▸ **INFORMATION PROVIDED**
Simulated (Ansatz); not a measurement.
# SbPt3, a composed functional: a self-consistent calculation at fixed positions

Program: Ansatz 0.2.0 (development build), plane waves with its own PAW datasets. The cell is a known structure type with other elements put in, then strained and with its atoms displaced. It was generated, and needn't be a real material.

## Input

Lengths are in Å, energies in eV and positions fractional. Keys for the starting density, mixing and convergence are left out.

▸ **REQUIREMENT**
Copy out all of the records, keeping every line identical.

▸ **TASK OUTPUT**
Simulated (Ansatz); not a measurement.
# SbPt3, a composed functional: a self-consistent calculation at fixed positions

Program: Ansatz 0.2.0 (development build), plane waves with its own PAW datasets. The cell is a known structure type with other elements put in, then strained and with its atoms displaced. It was generated, and needn't be a real material.

## Input

Lengths are in Å, energies in eV and positions fractional. Keys for the starting density, mixing and convergence are left out.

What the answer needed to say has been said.